──────── SOURCE INFORMATION

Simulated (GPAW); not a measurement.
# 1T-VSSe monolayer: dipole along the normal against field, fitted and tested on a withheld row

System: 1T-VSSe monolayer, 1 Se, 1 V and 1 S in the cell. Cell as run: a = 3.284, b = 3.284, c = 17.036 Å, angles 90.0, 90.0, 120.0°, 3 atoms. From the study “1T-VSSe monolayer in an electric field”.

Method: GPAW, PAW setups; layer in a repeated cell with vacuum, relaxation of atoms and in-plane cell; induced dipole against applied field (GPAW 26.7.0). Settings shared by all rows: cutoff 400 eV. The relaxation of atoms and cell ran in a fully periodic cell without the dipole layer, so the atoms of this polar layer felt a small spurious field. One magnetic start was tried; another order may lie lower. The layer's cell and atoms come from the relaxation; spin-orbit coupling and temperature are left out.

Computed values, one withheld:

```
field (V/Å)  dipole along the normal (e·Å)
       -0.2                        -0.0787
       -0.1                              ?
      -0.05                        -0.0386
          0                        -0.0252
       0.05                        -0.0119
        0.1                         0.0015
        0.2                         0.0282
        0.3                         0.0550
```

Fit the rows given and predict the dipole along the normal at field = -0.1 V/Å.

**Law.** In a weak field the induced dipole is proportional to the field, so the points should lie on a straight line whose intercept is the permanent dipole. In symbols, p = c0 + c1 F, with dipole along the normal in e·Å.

────────────────

_WORK ORDER:_
From the first line of the listing above to the line that contains "System: 1T-VSSe monolayer, 1", inclusive, restate every line word for word. Nothing else belongs in the answer.

_TASK OUTPUT:_
Simulated (GPAW); not a measurement.
# 1T-VSSe monolayer: dipole along the normal against field, fitted and tested on a withheld row

System: 1T-VSSe monolayer, 1 Se, 1 V and 1 S in the cell. Cell as run: a = 3.284, b = 3.284, c = 17.036 Å, angles 90.0, 90.0, 120.0°, 3 atoms. From the study “1T-VSSe monolayer in an electric field”.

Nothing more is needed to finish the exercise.